• [ACTIVITY]:
What are the lines of the listing below, word for word, from the first down to the one that contains "# Eigenchannels: BN"?

• [RECORD SET]:
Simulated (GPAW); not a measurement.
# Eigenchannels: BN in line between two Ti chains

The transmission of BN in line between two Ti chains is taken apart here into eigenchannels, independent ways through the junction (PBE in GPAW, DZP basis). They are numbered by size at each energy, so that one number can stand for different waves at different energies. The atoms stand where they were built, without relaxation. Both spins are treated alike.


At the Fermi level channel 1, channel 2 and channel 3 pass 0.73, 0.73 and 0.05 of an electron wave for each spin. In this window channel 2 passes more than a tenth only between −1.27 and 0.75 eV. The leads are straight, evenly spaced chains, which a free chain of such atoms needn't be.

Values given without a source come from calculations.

• [RESPONSE]:
Simulated (GPAW); not a measurement.
# Eigenchannels: BN in line between two Ti chains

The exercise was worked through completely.